### ACTION ITEM:
Write out the data exactly from its first line onward, ending with the line in which "Space group Fm-3m (No. 225), rock salt type." appears.

● ● ● ●
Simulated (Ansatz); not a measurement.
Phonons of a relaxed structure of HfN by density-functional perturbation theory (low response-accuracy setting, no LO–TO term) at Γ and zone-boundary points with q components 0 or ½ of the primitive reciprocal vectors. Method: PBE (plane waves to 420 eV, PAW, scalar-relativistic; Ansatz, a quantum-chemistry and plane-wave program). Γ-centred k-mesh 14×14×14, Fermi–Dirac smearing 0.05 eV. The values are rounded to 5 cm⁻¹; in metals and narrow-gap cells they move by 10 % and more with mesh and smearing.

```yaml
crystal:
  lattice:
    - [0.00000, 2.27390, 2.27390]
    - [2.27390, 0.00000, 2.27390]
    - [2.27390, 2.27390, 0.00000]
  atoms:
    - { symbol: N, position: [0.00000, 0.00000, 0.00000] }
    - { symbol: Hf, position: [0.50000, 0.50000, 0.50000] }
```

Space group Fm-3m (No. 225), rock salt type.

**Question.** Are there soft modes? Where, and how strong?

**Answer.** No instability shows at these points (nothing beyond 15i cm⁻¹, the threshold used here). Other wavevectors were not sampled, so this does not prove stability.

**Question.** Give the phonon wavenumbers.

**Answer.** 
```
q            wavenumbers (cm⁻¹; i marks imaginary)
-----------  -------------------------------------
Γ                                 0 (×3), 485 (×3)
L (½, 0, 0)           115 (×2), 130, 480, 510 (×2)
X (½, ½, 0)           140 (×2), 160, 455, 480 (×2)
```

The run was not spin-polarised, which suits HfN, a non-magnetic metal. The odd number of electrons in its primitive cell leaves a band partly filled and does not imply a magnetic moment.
● ● ● ●

### EXERCISE SOLUTION:
Simulated (Ansatz); not a measurement.
Phonons of a relaxed structure of HfN by density-functional perturbation theory (low response-accuracy setting, no LO–TO term) at Γ and zone-boundary points with q components 0 or ½ of the primitive reciprocal vectors. Method: PBE (plane waves to 420 eV, PAW, scalar-relativistic; Ansatz, a quantum-chemistry and plane-wave program). Γ-centred k-mesh 14×14×14, Fermi–Dirac smearing 0.05 eV. The values are rounded to 5 cm⁻¹; in metals and narrow-gap cells they move by 10 % and more with mesh and smearing.

```yaml
crystal:
  lattice:
    - [0.00000, 2.27390, 2.27390]
    - [2.27390, 0.00000, 2.27390]
    - [2.27390, 2.27390, 0.00000]
  atoms:
    - { symbol: N, position: [0.00000, 0.00000, 0.00000] }
    - { symbol: Hf, position: [0.50000, 0.50000, 0.50000] }
```

Space group Fm-3m (No. 225), rock salt type.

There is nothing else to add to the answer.